Segment Start: Data to examine

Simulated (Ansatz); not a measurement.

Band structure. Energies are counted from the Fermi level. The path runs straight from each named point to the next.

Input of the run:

Segment End: Data to examine

#### [Requirement]
Could you set down every record exactly as given?

#### [Response]
Simulated (Ansatz); not a measurement.

Band structure. Energies are counted from the Fermi level. The path runs straight from each named point to the next.

Input of the run:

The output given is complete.